*Supplied information*:
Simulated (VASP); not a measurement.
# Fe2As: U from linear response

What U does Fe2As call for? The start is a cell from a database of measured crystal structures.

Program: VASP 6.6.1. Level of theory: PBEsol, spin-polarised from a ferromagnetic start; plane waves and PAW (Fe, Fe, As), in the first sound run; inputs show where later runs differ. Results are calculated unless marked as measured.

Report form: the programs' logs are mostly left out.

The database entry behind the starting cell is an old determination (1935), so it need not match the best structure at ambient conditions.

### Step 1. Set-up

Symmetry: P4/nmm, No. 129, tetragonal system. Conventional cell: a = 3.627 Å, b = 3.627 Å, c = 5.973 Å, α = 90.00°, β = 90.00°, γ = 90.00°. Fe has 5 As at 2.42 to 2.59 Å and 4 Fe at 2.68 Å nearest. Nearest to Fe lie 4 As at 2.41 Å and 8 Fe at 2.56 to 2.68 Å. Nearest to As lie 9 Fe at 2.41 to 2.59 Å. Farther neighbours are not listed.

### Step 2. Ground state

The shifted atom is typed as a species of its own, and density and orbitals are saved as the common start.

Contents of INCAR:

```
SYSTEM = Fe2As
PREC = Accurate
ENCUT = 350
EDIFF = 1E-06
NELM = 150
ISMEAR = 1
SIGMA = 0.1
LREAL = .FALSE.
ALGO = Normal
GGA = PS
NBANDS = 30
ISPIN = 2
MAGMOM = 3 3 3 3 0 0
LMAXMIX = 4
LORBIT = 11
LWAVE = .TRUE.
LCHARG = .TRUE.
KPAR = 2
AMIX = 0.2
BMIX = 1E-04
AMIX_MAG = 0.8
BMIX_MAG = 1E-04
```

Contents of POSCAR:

*Action item*:
With the line holding "# Fe2As: U from linear response" as the first and the line holding "### Step 1. Set-up" as the last, please transcribe exactly the lines of the material above in that range and nothing else.

*Written response*:
# Fe2As: U from linear response

What U does Fe2As call for? The start is a cell from a database of measured crystal structures.

Program: VASP 6.6.1. Level of theory: PBEsol, spin-polarised from a ferromagnetic start; plane waves and PAW (Fe, Fe, As), in the first sound run; inputs show where later runs differ. Results are calculated unless marked as measured.

Report form: the programs' logs are mostly left out.

The database entry behind the starting cell is an old determination (1935), so it need not match the best structure at ambient conditions.

### Step 1. Set-up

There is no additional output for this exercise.